Exercise: The whole listing must be returned exactly, with no line missing.

Excerpted records:
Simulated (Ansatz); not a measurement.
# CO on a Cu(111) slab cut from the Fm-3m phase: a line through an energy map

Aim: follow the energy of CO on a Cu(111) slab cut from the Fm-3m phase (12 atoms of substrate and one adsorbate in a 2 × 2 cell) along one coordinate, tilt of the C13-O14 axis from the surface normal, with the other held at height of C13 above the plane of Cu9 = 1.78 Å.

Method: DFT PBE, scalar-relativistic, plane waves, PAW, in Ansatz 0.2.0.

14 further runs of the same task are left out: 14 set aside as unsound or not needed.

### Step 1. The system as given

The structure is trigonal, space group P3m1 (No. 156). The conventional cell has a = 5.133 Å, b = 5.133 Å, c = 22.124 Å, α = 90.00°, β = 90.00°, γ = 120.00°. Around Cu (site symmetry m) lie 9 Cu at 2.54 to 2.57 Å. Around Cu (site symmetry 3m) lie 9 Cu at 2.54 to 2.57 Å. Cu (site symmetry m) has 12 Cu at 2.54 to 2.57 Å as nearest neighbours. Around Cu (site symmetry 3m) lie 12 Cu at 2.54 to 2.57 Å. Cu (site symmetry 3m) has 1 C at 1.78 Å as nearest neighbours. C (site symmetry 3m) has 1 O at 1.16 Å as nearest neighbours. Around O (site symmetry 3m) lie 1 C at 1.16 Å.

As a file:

Your solution:
Simulated (Ansatz); not a measurement.
# CO on a Cu(111) slab cut from the Fm-3m phase: a line through an energy map

Aim: follow the energy of CO on a Cu(111) slab cut from the Fm-3m phase (12 atoms of substrate and one adsorbate in a 2 × 2 cell) along one coordinate, tilt of the C13-O14 axis from the surface normal, with the other held at height of C13 above the plane of Cu9 = 1.78 Å.

Method: DFT PBE, scalar-relativistic, plane waves, PAW, in Ansatz 0.2.0.

14 further runs of the same task are left out: 14 set aside as unsound or not needed.

### Step 1. The system as given

The structure is trigonal, space group P3m1 (No. 156). The conventional cell has a = 5.133 Å, b = 5.133 Å, c = 22.124 Å, α = 90.00°, β = 90.00°, γ = 120.00°. Around Cu (site symmetry m) lie 9 Cu at 2.54 to 2.57 Å. Around Cu (site symmetry 3m) lie 9 Cu at 2.54 to 2.57 Å. Cu (site symmetry m) has 12 Cu at 2.54 to 2.57 Å as nearest neighbours. Around Cu (site symmetry 3m) lie 12 Cu at 2.54 to 2.57 Å. Cu (site symmetry 3m) has 1 C at 1.78 Å as nearest neighbours. C (site symmetry 3m) has 1 O at 1.16 Å as nearest neighbours. Around O (site symmetry 3m) lie 1 C at 1.16 Å.

As a file:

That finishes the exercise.